● **Exercise**
Extract from the entries below, exactly as given, only the lines from the line containing "VASP | Ansatz |" to the line containing "Ansatz 0.2.0 |", both lines included.

● **Extracted entries**
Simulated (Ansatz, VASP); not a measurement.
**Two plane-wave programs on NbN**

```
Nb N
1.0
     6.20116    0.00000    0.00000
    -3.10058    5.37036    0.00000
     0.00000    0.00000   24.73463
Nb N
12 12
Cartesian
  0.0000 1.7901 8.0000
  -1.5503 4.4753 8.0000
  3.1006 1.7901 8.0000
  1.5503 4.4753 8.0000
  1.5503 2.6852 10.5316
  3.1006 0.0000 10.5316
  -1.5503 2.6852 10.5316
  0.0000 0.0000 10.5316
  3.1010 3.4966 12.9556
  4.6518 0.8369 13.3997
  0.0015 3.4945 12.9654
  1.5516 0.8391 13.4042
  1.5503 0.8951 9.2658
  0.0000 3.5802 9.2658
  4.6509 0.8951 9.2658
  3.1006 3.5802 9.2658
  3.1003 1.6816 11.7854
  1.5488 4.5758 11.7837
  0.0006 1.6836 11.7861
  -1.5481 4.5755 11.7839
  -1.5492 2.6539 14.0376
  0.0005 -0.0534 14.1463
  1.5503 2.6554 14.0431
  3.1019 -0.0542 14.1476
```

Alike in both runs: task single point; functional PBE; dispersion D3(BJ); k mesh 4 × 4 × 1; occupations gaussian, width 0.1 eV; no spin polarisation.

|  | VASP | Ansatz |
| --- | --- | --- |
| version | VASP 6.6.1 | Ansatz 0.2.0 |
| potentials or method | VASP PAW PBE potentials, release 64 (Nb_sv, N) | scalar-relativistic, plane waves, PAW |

● **Task result**
|  | VASP | Ansatz |
| --- | --- | --- |
| version | VASP 6.6.1 | Ansatz 0.2.0 |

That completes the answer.